□ □ □

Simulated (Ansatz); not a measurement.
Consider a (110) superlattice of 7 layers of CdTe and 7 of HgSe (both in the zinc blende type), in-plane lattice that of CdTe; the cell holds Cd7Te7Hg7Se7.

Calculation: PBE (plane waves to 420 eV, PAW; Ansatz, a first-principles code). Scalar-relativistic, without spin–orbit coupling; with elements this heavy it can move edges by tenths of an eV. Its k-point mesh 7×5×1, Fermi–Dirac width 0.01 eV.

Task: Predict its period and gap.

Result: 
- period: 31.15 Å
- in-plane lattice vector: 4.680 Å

□ □ □

* Assigned task *
Copy the material above verbatim.

* Response *
Simulated (Ansatz); not a measurement.
Consider a (110) superlattice of 7 layers of CdTe and 7 of HgSe (both in the zinc blende type), in-plane lattice that of CdTe; the cell holds Cd7Te7Hg7Se7.

Calculation: PBE (plane waves to 420 eV, PAW; Ansatz, a first-principles code). Scalar-relativistic, without spin–orbit coupling; with elements this heavy it can move edges by tenths of an eV. Its k-point mesh 7×5×1, Fermi–Dirac width 0.01 eV.

Task: Predict its period and gap.

Result: 
- period: 31.15 Å
- in-plane lattice vector: 4.680 Å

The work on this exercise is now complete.